> **Brief**: Would you please transcribe the entire listing exactly?

[[ Data extracts open ]]
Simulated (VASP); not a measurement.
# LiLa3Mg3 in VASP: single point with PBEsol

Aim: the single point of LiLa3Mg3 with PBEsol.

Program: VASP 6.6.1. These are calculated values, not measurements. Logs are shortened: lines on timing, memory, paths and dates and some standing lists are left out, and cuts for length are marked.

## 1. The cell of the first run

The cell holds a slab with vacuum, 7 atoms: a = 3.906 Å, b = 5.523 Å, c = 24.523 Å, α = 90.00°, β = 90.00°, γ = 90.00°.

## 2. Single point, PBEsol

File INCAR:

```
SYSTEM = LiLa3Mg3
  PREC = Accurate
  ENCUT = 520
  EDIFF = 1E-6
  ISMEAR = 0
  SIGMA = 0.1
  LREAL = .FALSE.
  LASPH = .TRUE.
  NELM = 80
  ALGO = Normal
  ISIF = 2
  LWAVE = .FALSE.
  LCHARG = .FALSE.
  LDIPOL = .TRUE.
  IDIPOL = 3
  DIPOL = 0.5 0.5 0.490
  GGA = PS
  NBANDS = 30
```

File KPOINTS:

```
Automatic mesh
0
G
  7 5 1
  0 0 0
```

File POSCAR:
[[ Data extracts closed ]]

> **Response area**:
Simulated (VASP); not a measurement.
# LiLa3Mg3 in VASP: single point with PBEsol

Aim: the single point of LiLa3Mg3 with PBEsol.

Program: VASP 6.6.1. These are calculated values, not measurements. Logs are shortened: lines on timing, memory, paths and dates and some standing lists are left out, and cuts for length are marked.

## 1. The cell of the first run

The cell holds a slab with vacuum, 7 atoms: a = 3.906 Å, b = 5.523 Å, c = 24.523 Å, α = 90.00°, β = 90.00°, γ = 90.00°.

## 2. Single point, PBEsol

File INCAR:

```
SYSTEM = LiLa3Mg3
  PREC = Accurate
  ENCUT = 520
  EDIFF = 1E-6
  ISMEAR = 0
  SIGMA = 0.1
  LREAL = .FALSE.
  LASPH = .TRUE.
  NELM = 80
  ALGO = Normal
  ISIF = 2
  LWAVE = .FALSE.
  LCHARG = .FALSE.
  LDIPOL = .TRUE.
  IDIPOL = 3
  DIPOL = 0.5 0.5 0.490
  GGA = PS
  NBANDS = 30
```

File KPOINTS:

```
Automatic mesh
0
G
  7 5 1
  0 0 0
```

File POSCAR:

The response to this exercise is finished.